> [DATA EXTRACT]
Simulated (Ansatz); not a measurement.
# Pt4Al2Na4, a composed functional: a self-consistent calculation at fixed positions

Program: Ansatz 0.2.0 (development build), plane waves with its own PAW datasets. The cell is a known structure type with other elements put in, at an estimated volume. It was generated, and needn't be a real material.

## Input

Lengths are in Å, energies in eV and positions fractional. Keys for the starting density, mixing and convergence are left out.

> [REQUIRED ACTION] Exactly reproduce the entries in their entirety.

> [EXERCISE RESULT]
Simulated (Ansatz); not a measurement.
# Pt4Al2Na4, a composed functional: a self-consistent calculation at fixed positions

Program: Ansatz 0.2.0 (development build), plane waves with its own PAW datasets. The cell is a known structure type with other elements put in, at an estimated volume. It was generated, and needn't be a real material.

## Input

Lengths are in Å, energies in eV and positions fractional. Keys for the starting density, mixing and convergence are left out.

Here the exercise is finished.